* _Work instruction_: From first line to last, write out the data precisely as shown.

^^^^^^^^^^^^^^^^
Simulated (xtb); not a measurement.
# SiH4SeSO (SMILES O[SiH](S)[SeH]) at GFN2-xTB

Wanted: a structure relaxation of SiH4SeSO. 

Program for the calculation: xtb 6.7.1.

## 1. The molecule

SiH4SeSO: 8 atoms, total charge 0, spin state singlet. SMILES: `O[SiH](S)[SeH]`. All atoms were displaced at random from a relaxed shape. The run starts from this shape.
^^^^^^^^^^^^^^^^

* _Exercise output_:
Simulated (xtb); not a measurement.
# SiH4SeSO (SMILES O[SiH](S)[SeH]) at GFN2-xTB

Wanted: a structure relaxation of SiH4SeSO. 

Program for the calculation: xtb 6.7.1.

## 1. The molecule

SiH4SeSO: 8 atoms, total charge 0, spin state singlet. SMILES: `O[SiH](S)[SeH]`. All atoms were displaced at random from a relaxed shape. The run starts from this shape.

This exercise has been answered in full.